- _RECORDS SHOWN_
######
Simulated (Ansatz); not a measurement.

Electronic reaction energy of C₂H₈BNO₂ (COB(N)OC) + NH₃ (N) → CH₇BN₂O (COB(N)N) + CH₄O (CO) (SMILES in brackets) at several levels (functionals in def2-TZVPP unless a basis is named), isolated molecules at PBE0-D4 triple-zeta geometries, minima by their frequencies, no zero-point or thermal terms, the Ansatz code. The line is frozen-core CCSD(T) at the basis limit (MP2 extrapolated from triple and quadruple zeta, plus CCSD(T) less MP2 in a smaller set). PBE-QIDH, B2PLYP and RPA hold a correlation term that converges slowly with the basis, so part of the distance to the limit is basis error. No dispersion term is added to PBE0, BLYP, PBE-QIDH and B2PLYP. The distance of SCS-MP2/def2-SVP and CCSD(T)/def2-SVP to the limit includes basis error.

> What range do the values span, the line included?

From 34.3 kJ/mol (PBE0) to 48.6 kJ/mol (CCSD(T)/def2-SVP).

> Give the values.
######

- _WORK ITEM_
Take the entries above and copy them out exactly.

- _WRITTEN ANSWER_
Simulated (Ansatz); not a measurement.

Electronic reaction energy of C₂H₈BNO₂ (COB(N)OC) + NH₃ (N) → CH₇BN₂O (COB(N)N) + CH₄O (CO) (SMILES in brackets) at several levels (functionals in def2-TZVPP unless a basis is named), isolated molecules at PBE0-D4 triple-zeta geometries, minima by their frequencies, no zero-point or thermal terms, the Ansatz code. The line is frozen-core CCSD(T) at the basis limit (MP2 extrapolated from triple and quadruple zeta, plus CCSD(T) less MP2 in a smaller set). PBE-QIDH, B2PLYP and RPA hold a correlation term that converges slowly with the basis, so part of the distance to the limit is basis error. No dispersion term is added to PBE0, BLYP, PBE-QIDH and B2PLYP. The distance of SCS-MP2/def2-SVP and CCSD(T)/def2-SVP to the limit includes basis error.

> What range do the values span, the line included?

From 34.3 kJ/mol (PBE0) to 48.6 kJ/mol (CCSD(T)/def2-SVP).

> Give the values.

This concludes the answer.